> _INFORMATION GIVEN_
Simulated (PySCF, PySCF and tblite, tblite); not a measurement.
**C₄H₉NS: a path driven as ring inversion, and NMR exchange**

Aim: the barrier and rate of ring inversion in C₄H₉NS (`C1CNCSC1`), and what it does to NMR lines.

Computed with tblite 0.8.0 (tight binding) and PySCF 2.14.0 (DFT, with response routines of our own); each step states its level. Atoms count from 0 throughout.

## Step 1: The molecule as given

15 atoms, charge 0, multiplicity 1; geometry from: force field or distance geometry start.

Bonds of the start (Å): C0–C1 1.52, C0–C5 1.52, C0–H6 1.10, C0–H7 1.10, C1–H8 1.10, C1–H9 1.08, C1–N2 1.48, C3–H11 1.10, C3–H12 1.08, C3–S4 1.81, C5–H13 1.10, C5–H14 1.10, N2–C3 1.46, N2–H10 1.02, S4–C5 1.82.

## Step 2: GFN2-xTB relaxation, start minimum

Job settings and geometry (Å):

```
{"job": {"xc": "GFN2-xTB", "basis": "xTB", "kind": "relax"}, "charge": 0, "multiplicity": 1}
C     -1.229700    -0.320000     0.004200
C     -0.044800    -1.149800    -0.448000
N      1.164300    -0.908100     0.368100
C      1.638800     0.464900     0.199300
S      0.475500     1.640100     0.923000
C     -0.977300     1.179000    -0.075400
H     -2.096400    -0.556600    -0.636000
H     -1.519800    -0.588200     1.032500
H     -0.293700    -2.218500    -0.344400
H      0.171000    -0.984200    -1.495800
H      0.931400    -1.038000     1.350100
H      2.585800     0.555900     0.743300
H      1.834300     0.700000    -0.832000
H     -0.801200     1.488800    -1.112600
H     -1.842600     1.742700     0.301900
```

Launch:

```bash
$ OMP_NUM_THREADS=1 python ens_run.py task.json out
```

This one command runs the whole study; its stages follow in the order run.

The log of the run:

> _REQUIREMENT_
Starting at the first line of the records above, please copy every line exactly through the line containing "15 atoms, charge", and stop there.

> _SOLUTION_
Simulated (PySCF, PySCF and tblite, tblite); not a measurement.
**C₄H₉NS: a path driven as ring inversion, and NMR exchange**

Aim: the barrier and rate of ring inversion in C₄H₉NS (`C1CNCSC1`), and what it does to NMR lines.

Computed with tblite 0.8.0 (tight binding) and PySCF 2.14.0 (DFT, with response routines of our own); each step states its level. Atoms count from 0 throughout.

## Step 1: The molecule as given

15 atoms, charge 0, multiplicity 1; geometry from: force field or distance geometry start.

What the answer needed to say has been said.